# # # #

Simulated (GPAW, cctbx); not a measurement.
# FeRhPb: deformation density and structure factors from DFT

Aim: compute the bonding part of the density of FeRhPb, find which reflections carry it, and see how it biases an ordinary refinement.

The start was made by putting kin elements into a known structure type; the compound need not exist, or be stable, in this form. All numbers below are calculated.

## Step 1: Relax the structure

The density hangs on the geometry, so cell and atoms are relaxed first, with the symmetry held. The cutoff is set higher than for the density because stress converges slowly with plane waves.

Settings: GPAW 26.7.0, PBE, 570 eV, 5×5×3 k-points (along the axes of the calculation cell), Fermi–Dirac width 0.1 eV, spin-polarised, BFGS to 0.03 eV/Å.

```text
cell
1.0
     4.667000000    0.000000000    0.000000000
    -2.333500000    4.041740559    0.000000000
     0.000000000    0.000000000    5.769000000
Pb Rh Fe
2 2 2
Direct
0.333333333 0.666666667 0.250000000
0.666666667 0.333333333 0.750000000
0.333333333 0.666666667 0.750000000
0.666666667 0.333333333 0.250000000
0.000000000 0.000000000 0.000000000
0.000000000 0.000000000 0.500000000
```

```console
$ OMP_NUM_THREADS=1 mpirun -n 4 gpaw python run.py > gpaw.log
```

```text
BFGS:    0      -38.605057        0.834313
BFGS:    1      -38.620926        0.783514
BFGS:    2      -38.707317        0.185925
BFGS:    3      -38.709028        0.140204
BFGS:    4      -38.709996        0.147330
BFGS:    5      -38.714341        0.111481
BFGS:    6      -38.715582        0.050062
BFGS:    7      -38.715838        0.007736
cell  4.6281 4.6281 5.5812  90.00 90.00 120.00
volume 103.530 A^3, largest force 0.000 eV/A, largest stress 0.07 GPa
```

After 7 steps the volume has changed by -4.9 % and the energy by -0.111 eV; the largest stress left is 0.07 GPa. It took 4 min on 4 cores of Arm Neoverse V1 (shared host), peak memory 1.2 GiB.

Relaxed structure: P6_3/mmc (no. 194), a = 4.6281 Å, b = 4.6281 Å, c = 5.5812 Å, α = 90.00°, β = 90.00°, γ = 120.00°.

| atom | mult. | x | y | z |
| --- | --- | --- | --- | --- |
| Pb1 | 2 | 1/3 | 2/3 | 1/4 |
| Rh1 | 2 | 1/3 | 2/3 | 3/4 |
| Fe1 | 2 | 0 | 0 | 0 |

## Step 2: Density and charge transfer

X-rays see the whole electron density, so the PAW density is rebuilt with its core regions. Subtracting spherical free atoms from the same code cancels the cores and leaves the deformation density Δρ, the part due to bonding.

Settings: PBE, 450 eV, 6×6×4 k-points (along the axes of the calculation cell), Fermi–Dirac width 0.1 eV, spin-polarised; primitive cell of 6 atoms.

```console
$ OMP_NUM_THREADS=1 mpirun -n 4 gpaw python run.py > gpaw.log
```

# # # #

WORK INSTRUCTION: From the line that has "Relaxed structure: P6_3/mmc" through the line that has "## Step 2: Density and charge transfer", copy every line exactly as it appears above, and leave out all others.

WRITTEN REPLY:
Relaxed structure: P6_3/mmc (no. 194), a = 4.6281 Å, b = 4.6281 Å, c = 5.5812 Å, α = 90.00°, β = 90.00°, γ = 120.00°.

| atom | mult. | x | y | z |
| --- | --- | --- | --- | --- |
| Pb1 | 2 | 1/3 | 2/3 | 1/4 |
| Rh1 | 2 | 1/3 | 2/3 | 3/4 |
| Fe1 | 2 | 0 | 0 | 0 |

## Step 2: Density and charge transfer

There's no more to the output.